- **WORK ORDER**
The records must be repeated exactly and in their entirety.

══════════

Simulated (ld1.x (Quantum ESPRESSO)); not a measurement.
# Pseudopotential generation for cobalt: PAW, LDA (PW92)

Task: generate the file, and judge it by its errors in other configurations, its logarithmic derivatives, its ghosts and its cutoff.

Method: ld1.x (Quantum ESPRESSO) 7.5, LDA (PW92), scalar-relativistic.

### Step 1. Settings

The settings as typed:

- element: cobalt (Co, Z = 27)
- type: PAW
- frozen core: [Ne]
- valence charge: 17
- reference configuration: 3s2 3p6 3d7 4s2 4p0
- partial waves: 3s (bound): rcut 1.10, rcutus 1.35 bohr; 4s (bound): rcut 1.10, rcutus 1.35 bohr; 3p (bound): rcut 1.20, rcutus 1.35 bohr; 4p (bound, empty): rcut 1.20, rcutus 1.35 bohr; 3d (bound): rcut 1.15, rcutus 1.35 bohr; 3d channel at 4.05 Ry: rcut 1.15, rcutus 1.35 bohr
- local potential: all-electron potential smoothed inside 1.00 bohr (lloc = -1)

══════════

- **ANSWER SECTION**
Simulated (ld1.x (Quantum ESPRESSO)); not a measurement.
# Pseudopotential generation for cobalt: PAW, LDA (PW92)

Task: generate the file, and judge it by its errors in other configurations, its logarithmic derivatives, its ghosts and its cutoff.

Method: ld1.x (Quantum ESPRESSO) 7.5, LDA (PW92), scalar-relativistic.

### Step 1. Settings

The settings as typed:

- element: cobalt (Co, Z = 27)
- type: PAW
- frozen core: [Ne]
- valence charge: 17
- reference configuration: 3s2 3p6 3d7 4s2 4p0
- partial waves: 3s (bound): rcut 1.10, rcutus 1.35 bohr; 4s (bound): rcut 1.10, rcutus 1.35 bohr; 3p (bound): rcut 1.20, rcutus 1.35 bohr; 4p (bound, empty): rcut 1.20, rcutus 1.35 bohr; 3d (bound): rcut 1.15, rcutus 1.35 bohr; 3d channel at 4.05 Ry: rcut 1.15, rcutus 1.35 bohr
- local potential: all-electron potential smoothed inside 1.00 bohr (lloc = -1)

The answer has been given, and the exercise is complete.